Segment Start: Records supplied

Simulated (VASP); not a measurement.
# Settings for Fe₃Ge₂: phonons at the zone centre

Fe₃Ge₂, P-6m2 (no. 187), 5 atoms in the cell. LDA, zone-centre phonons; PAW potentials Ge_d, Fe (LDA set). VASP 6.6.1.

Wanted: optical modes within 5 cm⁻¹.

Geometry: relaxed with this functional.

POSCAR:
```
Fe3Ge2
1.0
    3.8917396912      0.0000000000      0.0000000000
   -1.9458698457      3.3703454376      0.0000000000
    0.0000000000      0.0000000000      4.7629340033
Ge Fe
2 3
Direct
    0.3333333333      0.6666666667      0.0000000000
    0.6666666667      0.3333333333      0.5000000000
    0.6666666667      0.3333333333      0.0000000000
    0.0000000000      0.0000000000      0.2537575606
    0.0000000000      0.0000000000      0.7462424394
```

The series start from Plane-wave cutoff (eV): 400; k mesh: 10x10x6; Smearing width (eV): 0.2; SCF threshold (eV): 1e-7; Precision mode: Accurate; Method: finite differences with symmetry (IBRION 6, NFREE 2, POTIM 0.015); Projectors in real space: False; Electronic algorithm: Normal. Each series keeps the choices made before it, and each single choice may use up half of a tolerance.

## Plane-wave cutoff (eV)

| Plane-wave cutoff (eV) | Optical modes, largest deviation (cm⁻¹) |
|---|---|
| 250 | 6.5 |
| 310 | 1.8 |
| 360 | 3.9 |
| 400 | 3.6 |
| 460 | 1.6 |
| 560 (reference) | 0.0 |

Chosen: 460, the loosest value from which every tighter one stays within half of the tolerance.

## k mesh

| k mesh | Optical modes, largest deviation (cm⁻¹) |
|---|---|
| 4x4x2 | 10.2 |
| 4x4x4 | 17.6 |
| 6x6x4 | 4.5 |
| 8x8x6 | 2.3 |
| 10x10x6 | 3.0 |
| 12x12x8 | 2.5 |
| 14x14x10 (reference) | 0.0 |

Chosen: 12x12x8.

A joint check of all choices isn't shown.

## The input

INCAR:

Segment End: Records supplied

Your output should be an exact copy of the lines from the top of the listing above to the line with "## The input", both ends included.

Written response.
Simulated (VASP); not a measurement.
# Settings for Fe₃Ge₂: phonons at the zone centre

Fe₃Ge₂, P-6m2 (no. 187), 5 atoms in the cell. LDA, zone-centre phonons; PAW potentials Ge_d, Fe (LDA set). VASP 6.6.1.

Wanted: optical modes within 5 cm⁻¹.

Geometry: relaxed with this functional.

POSCAR:
```
Fe3Ge2
1.0
    3.8917396912      0.0000000000      0.0000000000
   -1.9458698457      3.3703454376      0.0000000000
    0.0000000000      0.0000000000      4.7629340033
Ge Fe
2 3
Direct
    0.3333333333      0.6666666667      0.0000000000
    0.6666666667      0.3333333333      0.5000000000
    0.6666666667      0.3333333333      0.0000000000
    0.0000000000      0.0000000000      0.2537575606
    0.0000000000      0.0000000000      0.7462424394
```

The series start from Plane-wave cutoff (eV): 400; k mesh: 10x10x6; Smearing width (eV): 0.2; SCF threshold (eV): 1e-7; Precision mode: Accurate; Method: finite differences with symmetry (IBRION 6, NFREE 2, POTIM 0.015); Projectors in real space: False; Electronic algorithm: Normal. Each series keeps the choices made before it, and each single choice may use up half of a tolerance.

## Plane-wave cutoff (eV)

| Plane-wave cutoff (eV) | Optical modes, largest deviation (cm⁻¹) |
|---|---|
| 250 | 6.5 |
| 310 | 1.8 |
| 360 | 3.9 |
| 400 | 3.6 |
| 460 | 1.6 |
| 560 (reference) | 0.0 |

Chosen: 460, the loosest value from which every tighter one stays within half of the tolerance.

## k mesh

| k mesh | Optical modes, largest deviation (cm⁻¹) |
|---|---|
| 4x4x2 | 10.2 |
| 4x4x4 | 17.6 |
| 6x6x4 | 4.5 |
| 8x8x6 | 2.3 |
| 10x10x6 | 3.0 |
| 12x12x8 | 2.5 |
| 14x14x10 (reference) | 0.0 |

Chosen: 12x12x8.

A joint check of all choices isn't shown.

## The input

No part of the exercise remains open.